- EXERCISE
Only the lines from the start of the entries up to and including the line with "Input file for" should be written out, exactly as they stand.

- DATASET EXTRACT
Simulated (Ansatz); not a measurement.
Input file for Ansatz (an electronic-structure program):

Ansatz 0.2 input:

- EXERCISE SOLUTION
Simulated (Ansatz); not a measurement.
Input file for Ansatz (an electronic-structure program):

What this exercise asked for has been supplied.